# Exercise
Only one stretch of the listing below is wanted: every line from the first to the line containing "Spin–orbit coupling is not included.", set down exactly.

# Data for analysis
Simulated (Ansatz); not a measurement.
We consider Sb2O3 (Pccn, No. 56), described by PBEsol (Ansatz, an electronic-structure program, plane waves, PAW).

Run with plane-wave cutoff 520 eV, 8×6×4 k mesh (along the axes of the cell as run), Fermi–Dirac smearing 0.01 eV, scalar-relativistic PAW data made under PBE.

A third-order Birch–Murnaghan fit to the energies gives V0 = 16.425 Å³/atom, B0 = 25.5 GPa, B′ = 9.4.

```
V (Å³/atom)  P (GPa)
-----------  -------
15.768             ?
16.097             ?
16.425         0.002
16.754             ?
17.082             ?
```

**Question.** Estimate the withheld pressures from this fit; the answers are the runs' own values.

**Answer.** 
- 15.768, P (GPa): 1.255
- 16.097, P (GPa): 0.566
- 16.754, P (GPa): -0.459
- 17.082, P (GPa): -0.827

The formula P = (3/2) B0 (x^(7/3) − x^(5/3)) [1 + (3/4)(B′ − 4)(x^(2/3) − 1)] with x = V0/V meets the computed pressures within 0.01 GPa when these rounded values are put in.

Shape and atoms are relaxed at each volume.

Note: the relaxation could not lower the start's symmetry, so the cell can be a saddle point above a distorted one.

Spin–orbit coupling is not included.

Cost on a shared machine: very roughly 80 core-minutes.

# Expected answer
Simulated (Ansatz); not a measurement.
We consider Sb2O3 (Pccn, No. 56), described by PBEsol (Ansatz, an electronic-structure program, plane waves, PAW).

Run with plane-wave cutoff 520 eV, 8×6×4 k mesh (along the axes of the cell as run), Fermi–Dirac smearing 0.01 eV, scalar-relativistic PAW data made under PBE.

A third-order Birch–Murnaghan fit to the energies gives V0 = 16.425 Å³/atom, B0 = 25.5 GPa, B′ = 9.4.

```
V (Å³/atom)  P (GPa)
-----------  -------
15.768             ?
16.097             ?
16.425         0.002
16.754             ?
17.082             ?
```

**Question.** Estimate the withheld pressures from this fit; the answers are the runs' own values.

**Answer.** 
- 15.768, P (GPa): 1.255
- 16.097, P (GPa): 0.566
- 16.754, P (GPa): -0.459
- 17.082, P (GPa): -0.827

The formula P = (3/2) B0 (x^(7/3) − x^(5/3)) [1 + (3/4)(B′ − 4)(x^(2/3) − 1)] with x = V0/V meets the computed pressures within 0.01 GPa when these rounded values are put in.

Shape and atoms are relaxed at each volume.

Note: the relaxation could not lower the start's symmetry, so the cell can be a saddle point above a distorted one.

Spin–orbit coupling is not included.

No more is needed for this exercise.